EXTRACTED DATA ▸
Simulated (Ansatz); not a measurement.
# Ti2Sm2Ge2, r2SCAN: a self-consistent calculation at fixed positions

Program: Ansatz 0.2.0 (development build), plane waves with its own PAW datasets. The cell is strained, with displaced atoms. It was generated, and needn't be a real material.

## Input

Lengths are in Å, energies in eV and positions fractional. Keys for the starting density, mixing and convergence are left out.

WORK REQUEST ▸
Reproduce the entries in full, exactly as written.

RESPONSE BOX ▸
Simulated (Ansatz); not a measurement.
# Ti2Sm2Ge2, r2SCAN: a self-consistent calculation at fixed positions

Program: Ansatz 0.2.0 (development build), plane waves with its own PAW datasets. The cell is strained, with displaced atoms. It was generated, and needn't be a real material.

## Input

Lengths are in Å, energies in eV and positions fractional. Keys for the starting density, mixing and convergence are left out.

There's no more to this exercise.